WORK ITEM
Look through the data below for the line with "900 | 61.89 |" and the line with "Choose a law, fit", then output those two and all lines in between, exactly as written.

DATA RECORDS
►

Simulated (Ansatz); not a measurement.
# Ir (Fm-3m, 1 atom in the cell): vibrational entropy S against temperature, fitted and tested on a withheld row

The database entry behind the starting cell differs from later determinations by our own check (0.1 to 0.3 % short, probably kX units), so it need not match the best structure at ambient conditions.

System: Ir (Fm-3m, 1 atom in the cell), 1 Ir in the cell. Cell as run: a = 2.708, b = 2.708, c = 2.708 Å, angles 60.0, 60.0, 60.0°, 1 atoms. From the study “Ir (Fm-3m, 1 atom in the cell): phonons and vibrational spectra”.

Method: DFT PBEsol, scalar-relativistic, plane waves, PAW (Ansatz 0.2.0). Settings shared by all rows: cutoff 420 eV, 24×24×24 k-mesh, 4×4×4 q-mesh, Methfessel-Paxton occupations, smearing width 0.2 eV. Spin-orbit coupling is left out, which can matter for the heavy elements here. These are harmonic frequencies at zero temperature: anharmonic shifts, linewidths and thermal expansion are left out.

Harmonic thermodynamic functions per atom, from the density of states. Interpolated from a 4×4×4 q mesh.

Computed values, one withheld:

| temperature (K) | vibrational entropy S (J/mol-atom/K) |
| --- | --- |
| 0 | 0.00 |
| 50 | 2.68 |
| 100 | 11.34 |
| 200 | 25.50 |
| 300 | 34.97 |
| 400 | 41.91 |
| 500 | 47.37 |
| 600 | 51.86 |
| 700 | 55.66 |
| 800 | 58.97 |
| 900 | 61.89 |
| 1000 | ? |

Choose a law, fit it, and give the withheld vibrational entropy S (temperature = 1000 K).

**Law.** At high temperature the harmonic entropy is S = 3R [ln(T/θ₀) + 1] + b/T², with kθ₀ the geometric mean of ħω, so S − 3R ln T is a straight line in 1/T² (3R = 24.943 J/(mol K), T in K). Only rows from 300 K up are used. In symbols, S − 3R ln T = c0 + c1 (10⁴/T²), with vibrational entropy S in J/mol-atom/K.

◄

TASK OUTPUT
| 900 | 61.89 |
| 1000 | ? |

Choose a law, fit it, and give the withheld vibrational entropy S (temperature = 1000 K).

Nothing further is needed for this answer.